Activity:
Within the records below is a range that opens at the line with "Two plane-wave programs on Mo" and closes at the line with "Task: Which values does Ansatz return?". Return that range word for word, both ends included, and only that range.

BEGIN
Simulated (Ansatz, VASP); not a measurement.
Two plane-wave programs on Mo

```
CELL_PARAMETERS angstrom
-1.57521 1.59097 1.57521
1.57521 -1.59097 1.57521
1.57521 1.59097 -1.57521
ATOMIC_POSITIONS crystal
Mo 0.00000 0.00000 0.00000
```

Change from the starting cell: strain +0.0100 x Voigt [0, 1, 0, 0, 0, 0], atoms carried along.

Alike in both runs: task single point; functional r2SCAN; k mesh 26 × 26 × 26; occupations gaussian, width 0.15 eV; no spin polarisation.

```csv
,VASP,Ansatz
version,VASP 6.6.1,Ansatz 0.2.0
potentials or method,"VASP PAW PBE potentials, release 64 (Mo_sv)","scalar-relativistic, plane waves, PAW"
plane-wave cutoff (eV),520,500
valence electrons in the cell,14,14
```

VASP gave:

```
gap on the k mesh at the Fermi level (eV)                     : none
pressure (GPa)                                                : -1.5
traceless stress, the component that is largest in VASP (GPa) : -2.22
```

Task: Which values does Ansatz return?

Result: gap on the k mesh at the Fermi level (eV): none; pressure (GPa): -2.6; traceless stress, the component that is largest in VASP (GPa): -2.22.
END

Answer area:
Two plane-wave programs on Mo

```
CELL_PARAMETERS angstrom
-1.57521 1.59097 1.57521
1.57521 -1.59097 1.57521
1.57521 1.59097 -1.57521
ATOMIC_POSITIONS crystal
Mo 0.00000 0.00000 0.00000
```

Change from the starting cell: strain +0.0100 x Voigt [0, 1, 0, 0, 0, 0], atoms carried along.

Alike in both runs: task single point; functional r2SCAN; k mesh 26 × 26 × 26; occupations gaussian, width 0.15 eV; no spin polarisation.

```csv
,VASP,Ansatz
version,VASP 6.6.1,Ansatz 0.2.0
potentials or method,"VASP PAW PBE potentials, release 64 (Mo_sv)","scalar-relativistic, plane waves, PAW"
plane-wave cutoff (eV),520,500
valence electrons in the cell,14,14
```

VASP gave:

```
gap on the k mesh at the Fermi level (eV)                     : none
pressure (GPa)                                                : -1.5
traceless stress, the component that is largest in VASP (GPa) : -2.22
```

Task: Which values does Ansatz return?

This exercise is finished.